» ACTION ITEM
Transcribe each record below word for word.

» DATASET EXCERPTS
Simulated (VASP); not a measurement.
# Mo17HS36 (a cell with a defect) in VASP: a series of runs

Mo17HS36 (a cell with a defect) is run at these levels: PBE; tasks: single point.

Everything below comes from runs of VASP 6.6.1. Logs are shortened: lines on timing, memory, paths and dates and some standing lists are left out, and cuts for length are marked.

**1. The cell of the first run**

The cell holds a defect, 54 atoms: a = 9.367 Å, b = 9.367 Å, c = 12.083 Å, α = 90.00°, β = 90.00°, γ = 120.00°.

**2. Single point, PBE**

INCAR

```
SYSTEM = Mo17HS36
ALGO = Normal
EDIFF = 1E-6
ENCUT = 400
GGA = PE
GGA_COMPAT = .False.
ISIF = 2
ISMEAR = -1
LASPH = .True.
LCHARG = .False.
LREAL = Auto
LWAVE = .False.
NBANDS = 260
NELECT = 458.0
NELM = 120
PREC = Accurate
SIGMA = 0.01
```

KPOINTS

» EXERCISE ANSWER
Simulated (VASP); not a measurement.
# Mo17HS36 (a cell with a defect) in VASP: a series of runs

Mo17HS36 (a cell with a defect) is run at these levels: PBE; tasks: single point.

Everything below comes from runs of VASP 6.6.1. Logs are shortened: lines on timing, memory, paths and dates and some standing lists are left out, and cuts for length are marked.

**1. The cell of the first run**

The cell holds a defect, 54 atoms: a = 9.367 Å, b = 9.367 Å, c = 12.083 Å, α = 90.00°, β = 90.00°, γ = 120.00°.

**2. Single point, PBE**

INCAR

```
SYSTEM = Mo17HS36
ALGO = Normal
EDIFF = 1E-6
ENCUT = 400
GGA = PE
GGA_COMPAT = .False.
ISIF = 2
ISMEAR = -1
LASPH = .True.
LCHARG = .False.
LREAL = Auto
LWAVE = .False.
NBANDS = 260
NELECT = 458.0
NELM = 120
PREC = Accurate
SIGMA = 0.01
```

KPOINTS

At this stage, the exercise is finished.